BEGIN Data shown

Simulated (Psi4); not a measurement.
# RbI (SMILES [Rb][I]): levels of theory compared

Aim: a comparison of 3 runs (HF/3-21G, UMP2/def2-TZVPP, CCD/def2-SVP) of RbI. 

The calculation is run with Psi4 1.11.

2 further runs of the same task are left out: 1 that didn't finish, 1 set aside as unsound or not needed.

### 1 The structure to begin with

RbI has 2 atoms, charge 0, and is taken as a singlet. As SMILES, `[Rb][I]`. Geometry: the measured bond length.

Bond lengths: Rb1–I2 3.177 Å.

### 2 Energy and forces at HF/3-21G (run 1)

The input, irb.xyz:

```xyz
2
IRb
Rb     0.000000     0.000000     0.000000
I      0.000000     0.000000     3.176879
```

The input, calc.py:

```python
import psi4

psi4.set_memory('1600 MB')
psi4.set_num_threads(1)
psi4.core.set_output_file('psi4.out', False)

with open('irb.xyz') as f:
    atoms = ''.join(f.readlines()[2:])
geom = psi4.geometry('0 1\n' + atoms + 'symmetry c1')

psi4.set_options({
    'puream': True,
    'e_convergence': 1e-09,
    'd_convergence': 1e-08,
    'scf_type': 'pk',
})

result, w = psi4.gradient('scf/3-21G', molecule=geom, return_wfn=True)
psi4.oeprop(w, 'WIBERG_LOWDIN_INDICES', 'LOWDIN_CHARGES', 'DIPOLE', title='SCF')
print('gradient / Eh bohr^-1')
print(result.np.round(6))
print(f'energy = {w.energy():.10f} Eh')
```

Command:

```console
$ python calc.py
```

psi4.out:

END Data shown

### Work order
When the line with "Aim: a comparison" is reached in the data above, begin copying, and stop after the line with "### 1 The structure to begin with"; copy each line exactly, both ends included.

### Reply
Aim: a comparison of 3 runs (HF/3-21G, UMP2/def2-TZVPP, CCD/def2-SVP) of RbI. 

The calculation is run with Psi4 1.11.

2 further runs of the same task are left out: 1 that didn't finish, 1 set aside as unsound or not needed.

### 1 The structure to begin with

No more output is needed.